Data supplied:
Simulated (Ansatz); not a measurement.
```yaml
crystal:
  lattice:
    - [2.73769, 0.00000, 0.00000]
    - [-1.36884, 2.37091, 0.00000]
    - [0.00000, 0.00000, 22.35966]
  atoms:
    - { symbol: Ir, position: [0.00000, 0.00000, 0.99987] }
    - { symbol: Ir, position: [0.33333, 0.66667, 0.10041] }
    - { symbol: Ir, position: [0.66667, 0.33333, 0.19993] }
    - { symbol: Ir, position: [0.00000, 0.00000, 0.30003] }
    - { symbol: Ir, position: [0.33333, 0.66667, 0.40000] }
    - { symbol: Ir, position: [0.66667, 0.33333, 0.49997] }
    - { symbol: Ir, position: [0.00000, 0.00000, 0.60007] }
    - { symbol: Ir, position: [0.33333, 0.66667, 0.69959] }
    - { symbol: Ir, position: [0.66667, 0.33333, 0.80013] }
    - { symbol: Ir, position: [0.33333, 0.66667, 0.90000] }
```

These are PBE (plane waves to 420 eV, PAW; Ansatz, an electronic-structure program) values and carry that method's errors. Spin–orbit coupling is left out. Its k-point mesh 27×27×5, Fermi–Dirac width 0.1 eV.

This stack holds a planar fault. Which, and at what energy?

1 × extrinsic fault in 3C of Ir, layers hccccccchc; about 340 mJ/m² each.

Action item: Output the entire set of records exactly as shown.

Response box:
Simulated (Ansatz); not a measurement.
```yaml
crystal:
  lattice:
    - [2.73769, 0.00000, 0.00000]
    - [-1.36884, 2.37091, 0.00000]
    - [0.00000, 0.00000, 22.35966]
  atoms:
    - { symbol: Ir, position: [0.00000, 0.00000, 0.99987] }
    - { symbol: Ir, position: [0.33333, 0.66667, 0.10041] }
    - { symbol: Ir, position: [0.66667, 0.33333, 0.19993] }
    - { symbol: Ir, position: [0.00000, 0.00000, 0.30003] }
    - { symbol: Ir, position: [0.33333, 0.66667, 0.40000] }
    - { symbol: Ir, position: [0.66667, 0.33333, 0.49997] }
    - { symbol: Ir, position: [0.00000, 0.00000, 0.60007] }
    - { symbol: Ir, position: [0.33333, 0.66667, 0.69959] }
    - { symbol: Ir, position: [0.66667, 0.33333, 0.80013] }
    - { symbol: Ir, position: [0.33333, 0.66667, 0.90000] }
```

These are PBE (plane waves to 420 eV, PAW; Ansatz, an electronic-structure program) values and carry that method's errors. Spin–orbit coupling is left out. Its k-point mesh 27×27×5, Fermi–Dirac width 0.1 eV.

This stack holds a planar fault. Which, and at what energy?

1 × extrinsic fault in 3C of Ir, layers hccccccchc; about 340 mJ/m² each.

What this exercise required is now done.